Please copy the entries below word for word.

────

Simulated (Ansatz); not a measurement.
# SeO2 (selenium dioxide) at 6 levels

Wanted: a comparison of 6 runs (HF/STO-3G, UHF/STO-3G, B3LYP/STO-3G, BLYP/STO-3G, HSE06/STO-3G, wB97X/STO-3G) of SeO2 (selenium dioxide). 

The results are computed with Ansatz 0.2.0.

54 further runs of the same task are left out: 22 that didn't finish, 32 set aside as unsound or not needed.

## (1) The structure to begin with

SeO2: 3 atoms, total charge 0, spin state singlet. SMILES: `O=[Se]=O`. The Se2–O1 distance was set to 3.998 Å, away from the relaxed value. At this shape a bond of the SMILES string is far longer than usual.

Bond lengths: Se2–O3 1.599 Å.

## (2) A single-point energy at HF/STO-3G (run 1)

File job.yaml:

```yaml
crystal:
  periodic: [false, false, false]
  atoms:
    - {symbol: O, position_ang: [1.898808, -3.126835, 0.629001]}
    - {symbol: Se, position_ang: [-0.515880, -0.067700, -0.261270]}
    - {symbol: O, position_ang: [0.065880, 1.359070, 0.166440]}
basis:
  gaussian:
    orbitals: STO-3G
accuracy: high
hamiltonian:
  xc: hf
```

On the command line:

────

→ Response box
Simulated (Ansatz); not a measurement.
# SeO2 (selenium dioxide) at 6 levels

Wanted: a comparison of 6 runs (HF/STO-3G, UHF/STO-3G, B3LYP/STO-3G, BLYP/STO-3G, HSE06/STO-3G, wB97X/STO-3G) of SeO2 (selenium dioxide). 

The results are computed with Ansatz 0.2.0.

54 further runs of the same task are left out: 22 that didn't finish, 32 set aside as unsound or not needed.

## (1) The structure to begin with

SeO2: 3 atoms, total charge 0, spin state singlet. SMILES: `O=[Se]=O`. The Se2–O1 distance was set to 3.998 Å, away from the relaxed value. At this shape a bond of the SMILES string is far longer than usual.

Bond lengths: Se2–O3 1.599 Å.

## (2) A single-point energy at HF/STO-3G (run 1)

File job.yaml:

```yaml
crystal:
  periodic: [false, false, false]
  atoms:
    - {symbol: O, position_ang: [1.898808, -3.126835, 0.629001]}
    - {symbol: Se, position_ang: [-0.515880, -0.067700, -0.261270]}
    - {symbol: O, position_ang: [0.065880, 1.359070, 0.166440]}
basis:
  gaussian:
    orbitals: STO-3G
accuracy: high
hamiltonian:
  xc: hf
```

On the command line:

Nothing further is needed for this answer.